Brief:
Transcribe the listing below exactly, leaving nothing out.

Information:
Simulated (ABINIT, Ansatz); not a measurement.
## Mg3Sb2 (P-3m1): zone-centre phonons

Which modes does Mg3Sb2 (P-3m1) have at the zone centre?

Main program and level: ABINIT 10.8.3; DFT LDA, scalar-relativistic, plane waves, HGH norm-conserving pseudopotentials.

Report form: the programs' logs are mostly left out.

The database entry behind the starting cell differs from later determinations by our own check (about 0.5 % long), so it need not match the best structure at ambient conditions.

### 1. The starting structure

Answer space:
Simulated (ABINIT, Ansatz); not a measurement.
## Mg3Sb2 (P-3m1): zone-centre phonons

Which modes does Mg3Sb2 (P-3m1) have at the zone centre?

Main program and level: ABINIT 10.8.3; DFT LDA, scalar-relativistic, plane waves, HGH norm-conserving pseudopotentials.

Report form: the programs' logs are mostly left out.

The database entry behind the starting cell differs from later determinations by our own check (about 0.5 % long), so it need not match the best structure at ambient conditions.

### 1. The starting structure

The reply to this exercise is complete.